▶ [WORK INSTRUCTION]: Go through the listing below and output exactly the line with "Here is a VASP 6.6.1 calculation.", the line with "(1) 0.527 eV/Å.", and each line between; omit the rest.

▶ [PROVIDED RECORDS]:
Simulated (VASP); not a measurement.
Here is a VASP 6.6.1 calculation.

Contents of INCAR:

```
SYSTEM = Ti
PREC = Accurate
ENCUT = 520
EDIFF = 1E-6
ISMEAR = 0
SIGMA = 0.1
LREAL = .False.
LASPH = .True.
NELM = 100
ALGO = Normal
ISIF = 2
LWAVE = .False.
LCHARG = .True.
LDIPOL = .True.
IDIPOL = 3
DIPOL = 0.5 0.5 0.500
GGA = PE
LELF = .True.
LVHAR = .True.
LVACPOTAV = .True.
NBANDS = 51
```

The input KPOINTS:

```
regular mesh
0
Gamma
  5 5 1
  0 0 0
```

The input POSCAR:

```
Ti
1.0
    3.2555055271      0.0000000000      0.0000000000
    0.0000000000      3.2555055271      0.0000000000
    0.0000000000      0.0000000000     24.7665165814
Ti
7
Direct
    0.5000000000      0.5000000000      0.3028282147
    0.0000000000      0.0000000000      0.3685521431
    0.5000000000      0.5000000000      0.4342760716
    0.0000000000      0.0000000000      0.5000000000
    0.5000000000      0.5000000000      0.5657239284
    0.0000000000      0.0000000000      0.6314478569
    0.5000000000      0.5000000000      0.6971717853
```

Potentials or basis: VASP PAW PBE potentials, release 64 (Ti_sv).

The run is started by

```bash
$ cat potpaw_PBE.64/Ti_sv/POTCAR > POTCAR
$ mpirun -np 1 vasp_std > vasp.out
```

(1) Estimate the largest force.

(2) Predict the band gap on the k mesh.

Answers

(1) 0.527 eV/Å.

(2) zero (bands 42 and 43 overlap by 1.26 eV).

▶ [REPLY]:
Here is a VASP 6.6.1 calculation.

Contents of INCAR:

```
SYSTEM = Ti
PREC = Accurate
ENCUT = 520
EDIFF = 1E-6
ISMEAR = 0
SIGMA = 0.1
LREAL = .False.
LASPH = .True.
NELM = 100
ALGO = Normal
ISIF = 2
LWAVE = .False.
LCHARG = .True.
LDIPOL = .True.
IDIPOL = 3
DIPOL = 0.5 0.5 0.500
GGA = PE
LELF = .True.
LVHAR = .True.
LVACPOTAV = .True.
NBANDS = 51
```

The input KPOINTS:

```
regular mesh
0
Gamma
  5 5 1
  0 0 0
```

The input POSCAR:

```
Ti
1.0
    3.2555055271      0.0000000000      0.0000000000
    0.0000000000      3.2555055271      0.0000000000
    0.0000000000      0.0000000000     24.7665165814
Ti
7
Direct
    0.5000000000      0.5000000000      0.3028282147
    0.0000000000      0.0000000000      0.3685521431
    0.5000000000      0.5000000000      0.4342760716
    0.0000000000      0.0000000000      0.5000000000
    0.5000000000      0.5000000000      0.5657239284
    0.0000000000      0.0000000000      0.6314478569
    0.5000000000      0.5000000000      0.6971717853
```

Potentials or basis: VASP PAW PBE potentials, release 64 (Ti_sv).

The run is started by

```bash
$ cat potpaw_PBE.64/Ti_sv/POTCAR > POTCAR
$ mpirun -np 1 vasp_std > vasp.out
```

(1) Estimate the largest force.

(2) Predict the band gap on the k mesh.

Answers

(1) 0.527 eV/Å.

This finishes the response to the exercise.